The lines to extract run from the first line of the entries through the line that contains "Level of this"; reproduce exactly those lines and no others.

◆ ◆ ◆

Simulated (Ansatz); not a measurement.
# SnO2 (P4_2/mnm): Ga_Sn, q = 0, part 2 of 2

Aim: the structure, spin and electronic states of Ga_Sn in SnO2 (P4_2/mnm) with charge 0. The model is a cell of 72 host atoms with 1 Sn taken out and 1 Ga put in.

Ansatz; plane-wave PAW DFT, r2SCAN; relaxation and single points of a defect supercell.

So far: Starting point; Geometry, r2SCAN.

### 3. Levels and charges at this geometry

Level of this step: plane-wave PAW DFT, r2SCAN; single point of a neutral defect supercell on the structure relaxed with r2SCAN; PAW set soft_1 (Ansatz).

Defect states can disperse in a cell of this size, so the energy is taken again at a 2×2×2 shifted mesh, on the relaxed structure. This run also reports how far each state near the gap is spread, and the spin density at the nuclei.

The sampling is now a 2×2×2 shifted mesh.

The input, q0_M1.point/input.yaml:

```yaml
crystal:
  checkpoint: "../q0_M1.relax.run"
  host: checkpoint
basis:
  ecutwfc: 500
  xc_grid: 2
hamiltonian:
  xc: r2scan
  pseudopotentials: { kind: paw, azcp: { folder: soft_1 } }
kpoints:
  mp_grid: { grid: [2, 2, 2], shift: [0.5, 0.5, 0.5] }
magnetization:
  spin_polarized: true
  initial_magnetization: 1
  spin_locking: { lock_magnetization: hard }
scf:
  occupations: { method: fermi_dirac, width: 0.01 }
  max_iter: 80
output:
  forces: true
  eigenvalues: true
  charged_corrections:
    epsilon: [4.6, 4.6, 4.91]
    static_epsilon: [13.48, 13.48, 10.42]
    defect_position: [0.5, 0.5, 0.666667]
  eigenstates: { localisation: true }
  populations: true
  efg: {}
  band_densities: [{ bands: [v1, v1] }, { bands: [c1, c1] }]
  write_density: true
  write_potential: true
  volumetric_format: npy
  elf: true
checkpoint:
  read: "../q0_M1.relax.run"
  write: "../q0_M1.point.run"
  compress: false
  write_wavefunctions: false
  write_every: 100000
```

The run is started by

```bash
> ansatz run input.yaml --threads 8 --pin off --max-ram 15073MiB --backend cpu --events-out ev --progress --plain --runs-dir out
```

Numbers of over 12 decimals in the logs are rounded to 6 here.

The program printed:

◆ ◆ ◆

## TASK ANSWER
Simulated (Ansatz); not a measurement.
# SnO2 (P4_2/mnm): Ga_Sn, q = 0, part 2 of 2

Aim: the structure, spin and electronic states of Ga_Sn in SnO2 (P4_2/mnm) with charge 0. The model is a cell of 72 host atoms with 1 Sn taken out and 1 Ga put in.

Ansatz; plane-wave PAW DFT, r2SCAN; relaxation and single points of a defect supercell.

So far: Starting point; Geometry, r2SCAN.

### 3. Levels and charges at this geometry

Level of this step: plane-wave PAW DFT, r2SCAN; single point of a neutral defect supercell on the structure relaxed with r2SCAN; PAW set soft_1 (Ansatz).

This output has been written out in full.